Action item:
Go through the entries below from the first line and output each one exactly, up to and including the line with "Describe the molecule.".

↓↓↓

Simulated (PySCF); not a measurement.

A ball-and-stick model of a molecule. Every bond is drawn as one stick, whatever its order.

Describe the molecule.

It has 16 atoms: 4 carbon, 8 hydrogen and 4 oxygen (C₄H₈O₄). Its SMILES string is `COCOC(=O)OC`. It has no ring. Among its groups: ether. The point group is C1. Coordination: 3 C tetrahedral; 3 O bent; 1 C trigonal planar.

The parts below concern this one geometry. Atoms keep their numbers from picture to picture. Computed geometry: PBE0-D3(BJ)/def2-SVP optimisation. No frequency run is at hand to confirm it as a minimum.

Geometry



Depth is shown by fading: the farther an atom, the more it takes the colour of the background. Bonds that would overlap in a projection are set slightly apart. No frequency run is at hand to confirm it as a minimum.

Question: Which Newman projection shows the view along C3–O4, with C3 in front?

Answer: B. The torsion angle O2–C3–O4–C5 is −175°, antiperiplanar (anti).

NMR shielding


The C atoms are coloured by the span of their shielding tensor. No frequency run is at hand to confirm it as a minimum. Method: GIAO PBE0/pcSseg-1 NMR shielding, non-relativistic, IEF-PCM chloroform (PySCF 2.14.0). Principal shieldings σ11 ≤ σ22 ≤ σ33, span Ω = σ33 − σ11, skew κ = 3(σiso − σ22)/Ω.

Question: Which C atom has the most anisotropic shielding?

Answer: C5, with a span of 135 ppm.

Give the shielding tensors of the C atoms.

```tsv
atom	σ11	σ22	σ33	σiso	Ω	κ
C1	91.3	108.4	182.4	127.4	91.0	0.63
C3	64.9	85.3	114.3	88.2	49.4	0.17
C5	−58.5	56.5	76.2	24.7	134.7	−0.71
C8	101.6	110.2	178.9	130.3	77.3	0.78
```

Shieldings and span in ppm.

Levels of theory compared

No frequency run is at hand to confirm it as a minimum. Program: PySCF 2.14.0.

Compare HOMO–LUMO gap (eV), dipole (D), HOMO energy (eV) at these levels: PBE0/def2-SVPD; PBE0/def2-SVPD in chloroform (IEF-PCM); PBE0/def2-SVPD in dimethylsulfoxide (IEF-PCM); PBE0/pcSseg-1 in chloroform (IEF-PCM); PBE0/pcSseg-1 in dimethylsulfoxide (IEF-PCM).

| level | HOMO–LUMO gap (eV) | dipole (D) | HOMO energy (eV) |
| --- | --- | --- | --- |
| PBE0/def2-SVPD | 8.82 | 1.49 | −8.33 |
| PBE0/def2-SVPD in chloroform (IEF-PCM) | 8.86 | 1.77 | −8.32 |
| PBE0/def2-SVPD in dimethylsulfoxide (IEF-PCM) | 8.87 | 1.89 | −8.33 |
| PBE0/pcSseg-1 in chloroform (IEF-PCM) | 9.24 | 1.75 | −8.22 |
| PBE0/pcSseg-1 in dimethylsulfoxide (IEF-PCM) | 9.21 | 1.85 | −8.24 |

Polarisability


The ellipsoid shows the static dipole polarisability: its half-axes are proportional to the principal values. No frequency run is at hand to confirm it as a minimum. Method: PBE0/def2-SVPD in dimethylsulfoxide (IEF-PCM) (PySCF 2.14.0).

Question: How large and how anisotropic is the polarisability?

↑↑↑

Written solution:
Simulated (PySCF); not a measurement.

A ball-and-stick model of a molecule. Every bond is drawn as one stick, whatever its order.

Describe the molecule.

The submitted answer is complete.